### Work instruction
The complete set of records below must be repeated precisely as given.

### Extracted data

════════════════════

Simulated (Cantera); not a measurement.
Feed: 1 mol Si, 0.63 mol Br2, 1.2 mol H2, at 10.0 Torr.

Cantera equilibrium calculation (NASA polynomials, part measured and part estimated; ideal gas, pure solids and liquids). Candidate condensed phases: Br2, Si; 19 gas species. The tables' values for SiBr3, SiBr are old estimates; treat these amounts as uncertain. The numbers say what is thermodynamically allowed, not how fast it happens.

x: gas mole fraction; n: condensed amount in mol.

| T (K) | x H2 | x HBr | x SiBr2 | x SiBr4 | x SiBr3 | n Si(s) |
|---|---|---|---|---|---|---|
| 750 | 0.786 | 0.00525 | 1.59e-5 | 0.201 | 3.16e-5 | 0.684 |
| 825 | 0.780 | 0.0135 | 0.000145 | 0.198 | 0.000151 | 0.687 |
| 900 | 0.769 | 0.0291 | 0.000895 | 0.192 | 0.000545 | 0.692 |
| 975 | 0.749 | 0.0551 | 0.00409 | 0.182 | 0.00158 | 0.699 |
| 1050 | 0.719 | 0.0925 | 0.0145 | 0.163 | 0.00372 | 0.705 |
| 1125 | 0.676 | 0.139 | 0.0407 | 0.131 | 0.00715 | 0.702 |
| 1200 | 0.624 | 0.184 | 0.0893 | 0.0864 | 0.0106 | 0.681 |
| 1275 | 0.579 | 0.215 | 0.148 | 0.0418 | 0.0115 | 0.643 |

════════════════════

### Answer area
Simulated (Cantera); not a measurement.
Feed: 1 mol Si, 0.63 mol Br2, 1.2 mol H2, at 10.0 Torr.

Cantera equilibrium calculation (NASA polynomials, part measured and part estimated; ideal gas, pure solids and liquids). Candidate condensed phases: Br2, Si; 19 gas species. The tables' values for SiBr3, SiBr are old estimates; treat these amounts as uncertain. The numbers say what is thermodynamically allowed, not how fast it happens.

x: gas mole fraction; n: condensed amount in mol.

| T (K) | x H2 | x HBr | x SiBr2 | x SiBr4 | x SiBr3 | n Si(s) |
|---|---|---|---|---|---|---|
| 750 | 0.786 | 0.00525 | 1.59e-5 | 0.201 | 3.16e-5 | 0.684 |
| 825 | 0.780 | 0.0135 | 0.000145 | 0.198 | 0.000151 | 0.687 |
| 900 | 0.769 | 0.0291 | 0.000895 | 0.192 | 0.000545 | 0.692 |
| 975 | 0.749 | 0.0551 | 0.00409 | 0.182 | 0.00158 | 0.699 |
| 1050 | 0.719 | 0.0925 | 0.0145 | 0.163 | 0.00372 | 0.705 |
| 1125 | 0.676 | 0.139 | 0.0407 | 0.131 | 0.00715 | 0.702 |
| 1200 | 0.624 | 0.184 | 0.0893 | 0.0864 | 0.0106 | 0.681 |
| 1275 | 0.579 | 0.215 | 0.148 | 0.0418 | 0.0115 | 0.643 |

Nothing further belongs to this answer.